*Information shown*.
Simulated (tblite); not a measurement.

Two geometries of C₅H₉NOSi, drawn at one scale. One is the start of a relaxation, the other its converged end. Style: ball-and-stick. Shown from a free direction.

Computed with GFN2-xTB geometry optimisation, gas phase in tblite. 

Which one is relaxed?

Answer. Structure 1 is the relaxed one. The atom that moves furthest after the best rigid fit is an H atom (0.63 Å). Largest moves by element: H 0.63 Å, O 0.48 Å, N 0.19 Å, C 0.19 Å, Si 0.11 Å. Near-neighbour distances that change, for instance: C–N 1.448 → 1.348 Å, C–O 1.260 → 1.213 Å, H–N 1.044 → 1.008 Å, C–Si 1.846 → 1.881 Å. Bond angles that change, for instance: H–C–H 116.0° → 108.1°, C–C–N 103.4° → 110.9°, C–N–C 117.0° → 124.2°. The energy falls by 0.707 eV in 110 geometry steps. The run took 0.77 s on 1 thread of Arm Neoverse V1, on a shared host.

*Brief*.
Return, line for line and unchanged, the data from its first line through the line containing "Which one is relaxed?".

*Task solution*.
Simulated (tblite); not a measurement.

Two geometries of C₅H₉NOSi, drawn at one scale. One is the start of a relaxation, the other its converged end. Style: ball-and-stick. Shown from a free direction.

Computed with GFN2-xTB geometry optimisation, gas phase in tblite. 

Which one is relaxed?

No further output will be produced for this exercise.